ASSIGNMENT. Restate, word for word, every line of the data.

DATA EXTRACT.
■ ■ ■ ■ ■

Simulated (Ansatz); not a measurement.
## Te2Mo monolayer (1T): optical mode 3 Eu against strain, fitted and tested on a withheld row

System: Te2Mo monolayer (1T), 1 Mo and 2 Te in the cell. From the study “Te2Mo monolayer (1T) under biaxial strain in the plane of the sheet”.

■ ■ ■ ■ ■

YOUR RESPONSE.
Simulated (Ansatz); not a measurement.
## Te2Mo monolayer (1T): optical mode 3 Eu against strain, fitted and tested on a withheld row

System: Te2Mo monolayer (1T), 1 Mo and 2 Te in the cell. From the study “Te2Mo monolayer (1T) under biaxial strain in the plane of the sheet”.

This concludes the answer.